SOURCE MATERIAL –
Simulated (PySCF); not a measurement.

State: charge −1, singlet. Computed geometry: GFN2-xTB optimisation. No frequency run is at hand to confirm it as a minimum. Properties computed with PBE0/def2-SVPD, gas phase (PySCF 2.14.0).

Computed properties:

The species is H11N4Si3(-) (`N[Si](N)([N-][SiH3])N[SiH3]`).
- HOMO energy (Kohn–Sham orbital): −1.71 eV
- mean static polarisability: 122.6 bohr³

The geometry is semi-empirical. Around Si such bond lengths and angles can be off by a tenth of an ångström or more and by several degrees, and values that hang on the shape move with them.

WORK INSTRUCTION – Of the entries above, transcribe exactly those lines that fall between the line containing "State: charge −1, singlet." and the line containing "- mean static polarisability: 122.6 bohr³", together with those two lines.

EXERCISE SOLUTION –
State: charge −1, singlet. Computed geometry: GFN2-xTB optimisation. No frequency run is at hand to confirm it as a minimum. Properties computed with PBE0/def2-SVPD, gas phase (PySCF 2.14.0).

Computed properties:

The species is H11N4Si3(-) (`N[Si](N)([N-][SiH3])N[SiH3]`).
- HOMO energy (Kohn–Sham orbital): −1.71 eV
- mean static polarisability: 122.6 bohr³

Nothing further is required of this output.